┌────────
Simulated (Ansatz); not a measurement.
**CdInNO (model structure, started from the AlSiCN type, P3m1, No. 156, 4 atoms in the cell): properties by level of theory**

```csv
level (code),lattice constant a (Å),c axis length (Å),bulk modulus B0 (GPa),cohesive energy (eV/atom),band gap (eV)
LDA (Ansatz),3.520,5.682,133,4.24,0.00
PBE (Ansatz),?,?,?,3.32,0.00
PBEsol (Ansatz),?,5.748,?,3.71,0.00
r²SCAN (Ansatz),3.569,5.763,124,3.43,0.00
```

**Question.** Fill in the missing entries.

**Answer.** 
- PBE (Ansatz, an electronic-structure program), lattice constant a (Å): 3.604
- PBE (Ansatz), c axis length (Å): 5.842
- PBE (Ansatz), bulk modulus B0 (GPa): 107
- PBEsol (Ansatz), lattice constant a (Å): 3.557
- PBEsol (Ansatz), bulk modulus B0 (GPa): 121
└────────

## REQUIREMENT
Whatever the number of entries above, each one is to be copied exactly.

## WRITTEN RESPONSE
Simulated (Ansatz); not a measurement.
**CdInNO (model structure, started from the AlSiCN type, P3m1, No. 156, 4 atoms in the cell): properties by level of theory**

```csv
level (code),lattice constant a (Å),c axis length (Å),bulk modulus B0 (GPa),cohesive energy (eV/atom),band gap (eV)
LDA (Ansatz),3.520,5.682,133,4.24,0.00
PBE (Ansatz),?,?,?,3.32,0.00
PBEsol (Ansatz),?,5.748,?,3.71,0.00
r²SCAN (Ansatz),3.569,5.763,124,3.43,0.00
```

**Question.** Fill in the missing entries.

**Answer.** 
- PBE (Ansatz, an electronic-structure program), lattice constant a (Å): 3.604
- PBE (Ansatz), c axis length (Å): 5.842
- PBE (Ansatz), bulk modulus B0 (GPa): 107
- PBEsol (Ansatz), lattice constant a (Å): 3.557
- PBEsol (Ansatz), bulk modulus B0 (GPa): 121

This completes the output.